> _Work instruction_: Write out, word for word, the part of the listing below that opens with the line containing "rock salt MgO, (110)" and closes with the line containing "- HSE06+SOC, valence", keeping both of those lines and adding no others.

> _Provided material_:
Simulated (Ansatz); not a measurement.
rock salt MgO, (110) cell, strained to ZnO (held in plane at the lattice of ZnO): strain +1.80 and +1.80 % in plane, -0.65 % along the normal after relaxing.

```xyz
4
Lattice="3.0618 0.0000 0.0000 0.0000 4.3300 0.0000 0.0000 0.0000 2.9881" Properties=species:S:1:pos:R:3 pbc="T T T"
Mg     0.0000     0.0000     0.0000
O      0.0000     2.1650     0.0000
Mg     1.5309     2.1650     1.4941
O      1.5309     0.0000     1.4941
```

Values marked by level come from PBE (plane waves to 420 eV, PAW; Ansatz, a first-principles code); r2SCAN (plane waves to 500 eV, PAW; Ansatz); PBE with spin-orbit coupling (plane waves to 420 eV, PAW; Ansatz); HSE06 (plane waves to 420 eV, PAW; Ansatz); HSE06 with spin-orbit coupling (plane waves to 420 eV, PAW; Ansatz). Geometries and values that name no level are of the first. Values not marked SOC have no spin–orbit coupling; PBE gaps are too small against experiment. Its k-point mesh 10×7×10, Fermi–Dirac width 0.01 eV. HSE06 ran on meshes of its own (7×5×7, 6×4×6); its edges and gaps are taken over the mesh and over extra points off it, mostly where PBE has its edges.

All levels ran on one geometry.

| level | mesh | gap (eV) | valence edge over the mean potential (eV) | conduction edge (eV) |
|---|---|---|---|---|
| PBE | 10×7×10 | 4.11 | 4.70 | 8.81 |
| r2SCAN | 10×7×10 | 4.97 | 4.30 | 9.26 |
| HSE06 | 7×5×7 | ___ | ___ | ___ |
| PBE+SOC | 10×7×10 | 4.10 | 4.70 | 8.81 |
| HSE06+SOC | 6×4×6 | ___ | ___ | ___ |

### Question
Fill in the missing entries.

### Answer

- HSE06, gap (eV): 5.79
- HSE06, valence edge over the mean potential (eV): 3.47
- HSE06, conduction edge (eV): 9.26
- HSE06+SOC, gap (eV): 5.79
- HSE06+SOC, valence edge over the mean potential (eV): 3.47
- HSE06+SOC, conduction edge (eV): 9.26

> _Answer section_:
rock salt MgO, (110) cell, strained to ZnO (held in plane at the lattice of ZnO): strain +1.80 and +1.80 % in plane, -0.65 % along the normal after relaxing.

```xyz
4
Lattice="3.0618 0.0000 0.0000 0.0000 4.3300 0.0000 0.0000 0.0000 2.9881" Properties=species:S:1:pos:R:3 pbc="T T T"
Mg     0.0000     0.0000     0.0000
O      0.0000     2.1650     0.0000
Mg     1.5309     2.1650     1.4941
O      1.5309     0.0000     1.4941
```

Values marked by level come from PBE (plane waves to 420 eV, PAW; Ansatz, a first-principles code); r2SCAN (plane waves to 500 eV, PAW; Ansatz); PBE with spin-orbit coupling (plane waves to 420 eV, PAW; Ansatz); HSE06 (plane waves to 420 eV, PAW; Ansatz); HSE06 with spin-orbit coupling (plane waves to 420 eV, PAW; Ansatz). Geometries and values that name no level are of the first. Values not marked SOC have no spin–orbit coupling; PBE gaps are too small against experiment. Its k-point mesh 10×7×10, Fermi–Dirac width 0.01 eV. HSE06 ran on meshes of its own (7×5×7, 6×4×6); its edges and gaps are taken over the mesh and over extra points off it, mostly where PBE has its edges.

All levels ran on one geometry.

| level | mesh | gap (eV) | valence edge over the mean potential (eV) | conduction edge (eV) |
|---|---|---|---|---|
| PBE | 10×7×10 | 4.11 | 4.70 | 8.81 |
| r2SCAN | 10×7×10 | 4.97 | 4.30 | 9.26 |
| HSE06 | 7×5×7 | ___ | ___ | ___ |
| PBE+SOC | 10×7×10 | 4.10 | 4.70 | 8.81 |
| HSE06+SOC | 6×4×6 | ___ | ___ | ___ |

### Question
Fill in the missing entries.

### Answer

- HSE06, gap (eV): 5.79
- HSE06, valence edge over the mean potential (eV): 3.47
- HSE06, conduction edge (eV): 9.26
- HSE06+SOC, gap (eV): 5.79
- HSE06+SOC, valence edge over the mean potential (eV): 3.47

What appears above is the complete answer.